Entries shown:
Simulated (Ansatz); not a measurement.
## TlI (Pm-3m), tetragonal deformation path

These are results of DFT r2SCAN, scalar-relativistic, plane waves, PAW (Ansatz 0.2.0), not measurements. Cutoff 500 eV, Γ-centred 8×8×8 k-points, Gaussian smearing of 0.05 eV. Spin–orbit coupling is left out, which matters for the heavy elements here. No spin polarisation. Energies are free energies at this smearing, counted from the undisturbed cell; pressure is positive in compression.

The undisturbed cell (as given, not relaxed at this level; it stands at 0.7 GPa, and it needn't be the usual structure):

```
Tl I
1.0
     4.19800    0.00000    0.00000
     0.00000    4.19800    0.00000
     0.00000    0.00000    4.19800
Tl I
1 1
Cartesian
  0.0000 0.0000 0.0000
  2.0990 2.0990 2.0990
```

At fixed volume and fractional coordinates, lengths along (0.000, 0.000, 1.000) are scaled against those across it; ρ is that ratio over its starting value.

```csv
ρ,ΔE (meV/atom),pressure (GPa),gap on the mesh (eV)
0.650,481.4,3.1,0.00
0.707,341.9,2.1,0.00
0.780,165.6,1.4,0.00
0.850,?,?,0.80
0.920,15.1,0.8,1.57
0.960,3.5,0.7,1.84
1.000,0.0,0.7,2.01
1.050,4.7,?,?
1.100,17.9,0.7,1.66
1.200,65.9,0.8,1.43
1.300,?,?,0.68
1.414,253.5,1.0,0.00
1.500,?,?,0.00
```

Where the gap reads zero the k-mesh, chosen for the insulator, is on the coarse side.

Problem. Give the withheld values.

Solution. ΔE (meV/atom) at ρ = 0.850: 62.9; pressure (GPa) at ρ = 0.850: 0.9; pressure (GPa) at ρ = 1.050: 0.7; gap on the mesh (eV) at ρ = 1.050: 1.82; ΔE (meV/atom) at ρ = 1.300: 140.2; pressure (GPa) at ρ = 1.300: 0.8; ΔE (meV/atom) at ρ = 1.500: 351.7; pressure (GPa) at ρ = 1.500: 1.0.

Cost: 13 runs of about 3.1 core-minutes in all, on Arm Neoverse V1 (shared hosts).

Requirement: Repeat exactly, and only, the run of lines from the start of the material above through the line that holds "## TlI (Pm-3m), tetragonal deformation path".

Response area:
Simulated (Ansatz); not a measurement.
## TlI (Pm-3m), tetragonal deformation path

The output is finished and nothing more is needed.